STORED DATA:
################
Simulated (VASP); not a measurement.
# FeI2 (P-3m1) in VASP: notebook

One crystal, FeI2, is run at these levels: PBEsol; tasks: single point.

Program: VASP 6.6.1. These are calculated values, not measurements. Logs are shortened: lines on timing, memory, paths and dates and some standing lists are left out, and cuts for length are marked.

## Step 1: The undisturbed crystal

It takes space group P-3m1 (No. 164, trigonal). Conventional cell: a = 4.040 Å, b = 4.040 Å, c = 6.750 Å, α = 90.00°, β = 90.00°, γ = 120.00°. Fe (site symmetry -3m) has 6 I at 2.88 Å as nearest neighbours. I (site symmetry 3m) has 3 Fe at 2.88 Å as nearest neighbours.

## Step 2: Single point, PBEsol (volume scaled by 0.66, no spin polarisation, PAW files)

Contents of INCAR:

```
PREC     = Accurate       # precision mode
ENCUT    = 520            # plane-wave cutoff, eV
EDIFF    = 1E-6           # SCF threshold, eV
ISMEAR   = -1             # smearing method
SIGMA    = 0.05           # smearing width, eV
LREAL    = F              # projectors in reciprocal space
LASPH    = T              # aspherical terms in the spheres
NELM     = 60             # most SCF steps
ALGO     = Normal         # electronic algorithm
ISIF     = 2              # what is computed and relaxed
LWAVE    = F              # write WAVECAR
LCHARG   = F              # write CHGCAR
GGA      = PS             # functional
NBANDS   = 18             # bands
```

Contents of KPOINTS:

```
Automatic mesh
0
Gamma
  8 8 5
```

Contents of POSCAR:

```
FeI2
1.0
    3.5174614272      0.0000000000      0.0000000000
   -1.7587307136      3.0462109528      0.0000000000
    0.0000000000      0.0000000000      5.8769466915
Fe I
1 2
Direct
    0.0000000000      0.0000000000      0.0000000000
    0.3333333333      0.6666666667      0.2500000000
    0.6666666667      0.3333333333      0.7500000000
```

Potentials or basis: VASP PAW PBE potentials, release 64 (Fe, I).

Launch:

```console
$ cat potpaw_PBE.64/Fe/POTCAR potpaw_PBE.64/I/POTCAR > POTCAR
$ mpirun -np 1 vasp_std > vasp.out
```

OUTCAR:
################

TASK ITEM: Would you print, exactly as written, every line above from the one holding "Program: VASP 6.6.1." through the one holding "## Step 1: The undisturbed crystal", with both included and no other lines?

RESPONSE BOX:
Program: VASP 6.6.1. These are calculated values, not measurements. Logs are shortened: lines on timing, memory, paths and dates and some standing lists are left out, and cuts for length are marked.

## Step 1: The undisturbed crystal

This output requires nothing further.